Entries supplied:

★ ★ ★ ★

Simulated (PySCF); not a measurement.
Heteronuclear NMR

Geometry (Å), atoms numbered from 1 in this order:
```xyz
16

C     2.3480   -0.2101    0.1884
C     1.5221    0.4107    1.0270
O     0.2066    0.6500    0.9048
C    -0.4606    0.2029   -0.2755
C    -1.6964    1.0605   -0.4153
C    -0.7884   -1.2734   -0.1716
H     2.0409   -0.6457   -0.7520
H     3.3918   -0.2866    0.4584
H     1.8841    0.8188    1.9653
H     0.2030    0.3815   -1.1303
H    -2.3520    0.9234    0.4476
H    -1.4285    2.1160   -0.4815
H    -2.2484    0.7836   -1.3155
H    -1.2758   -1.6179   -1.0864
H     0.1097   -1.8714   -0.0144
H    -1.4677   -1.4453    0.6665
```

★ ★ ★ ★

Assignment:
All the records above need to be printed exactly.

Exercise output:
Simulated (PySCF); not a measurement.
Heteronuclear NMR

Geometry (Å), atoms numbered from 1 in this order:
```xyz
16

C     2.3480   -0.2101    0.1884
C     1.5221    0.4107    1.0270
O     0.2066    0.6500    0.9048
C    -0.4606    0.2029   -0.2755
C    -1.6964    1.0605   -0.4153
C    -0.7884   -1.2734   -0.1716
H     2.0409   -0.6457   -0.7520
H     3.3918   -0.2866    0.4584
H     1.8841    0.8188    1.9653
H     0.2030    0.3815   -1.1303
H    -2.3520    0.9234    0.4476
H    -1.4285    2.1160   -0.4815
H    -2.2484    0.7836   -1.3155
H    -1.2758   -1.6179   -1.0864
H     0.1097   -1.8714   -0.0144
H    -1.4677   -1.4453    0.6665
```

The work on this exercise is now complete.